ACTION ITEM:
The answer must be the full listing, written out exactly.

DATA FOR REVIEW:
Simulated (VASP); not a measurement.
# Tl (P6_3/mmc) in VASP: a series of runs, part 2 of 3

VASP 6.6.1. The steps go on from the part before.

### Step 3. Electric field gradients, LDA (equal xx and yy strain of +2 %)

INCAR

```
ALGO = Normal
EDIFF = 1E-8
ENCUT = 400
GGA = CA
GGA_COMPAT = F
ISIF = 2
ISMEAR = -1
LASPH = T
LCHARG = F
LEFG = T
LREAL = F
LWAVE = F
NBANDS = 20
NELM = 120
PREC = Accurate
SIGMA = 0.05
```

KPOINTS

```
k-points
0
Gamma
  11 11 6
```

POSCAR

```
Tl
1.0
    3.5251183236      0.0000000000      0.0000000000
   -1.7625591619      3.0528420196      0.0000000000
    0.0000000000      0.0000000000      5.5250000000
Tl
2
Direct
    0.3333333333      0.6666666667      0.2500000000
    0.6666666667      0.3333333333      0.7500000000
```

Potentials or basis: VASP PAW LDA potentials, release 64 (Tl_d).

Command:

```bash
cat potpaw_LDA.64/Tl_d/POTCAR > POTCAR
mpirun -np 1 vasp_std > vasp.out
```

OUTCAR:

WRITTEN REPLY:
Simulated (VASP); not a measurement.
# Tl (P6_3/mmc) in VASP: a series of runs, part 2 of 3

VASP 6.6.1. The steps go on from the part before.

### Step 3. Electric field gradients, LDA (equal xx and yy strain of +2 %)

INCAR

```
ALGO = Normal
EDIFF = 1E-8
ENCUT = 400
GGA = CA
GGA_COMPAT = F
ISIF = 2
ISMEAR = -1
LASPH = T
LCHARG = F
LEFG = T
LREAL = F
LWAVE = F
NBANDS = 20
NELM = 120
PREC = Accurate
SIGMA = 0.05
```

KPOINTS

```
k-points
0
Gamma
  11 11 6
```

POSCAR

```
Tl
1.0
    3.5251183236      0.0000000000      0.0000000000
   -1.7625591619      3.0528420196      0.0000000000
    0.0000000000      0.0000000000      5.5250000000
Tl
2
Direct
    0.3333333333      0.6666666667      0.2500000000
    0.6666666667      0.3333333333      0.7500000000
```

Potentials or basis: VASP PAW LDA potentials, release 64 (Tl_d).

Command:

```bash
cat potpaw_LDA.64/Tl_d/POTCAR > POTCAR
mpirun -np 1 vasp_std > vasp.out
```

OUTCAR:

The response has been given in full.